=== Section Start ===

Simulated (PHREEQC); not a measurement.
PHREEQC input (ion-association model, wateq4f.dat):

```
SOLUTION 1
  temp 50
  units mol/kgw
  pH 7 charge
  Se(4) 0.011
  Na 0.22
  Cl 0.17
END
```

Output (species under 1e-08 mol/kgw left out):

=== Section End ===

Copy out the records above without altering anything.

== TASK RESULT ==
Simulated (PHREEQC); not a measurement.
PHREEQC input (ion-association model, wateq4f.dat):

```
SOLUTION 1
  temp 50
  units mol/kgw
  pH 7 charge
  Se(4) 0.011
  Na 0.22
  Cl 0.17
END
```

Output (species under 1e-08 mol/kgw left out):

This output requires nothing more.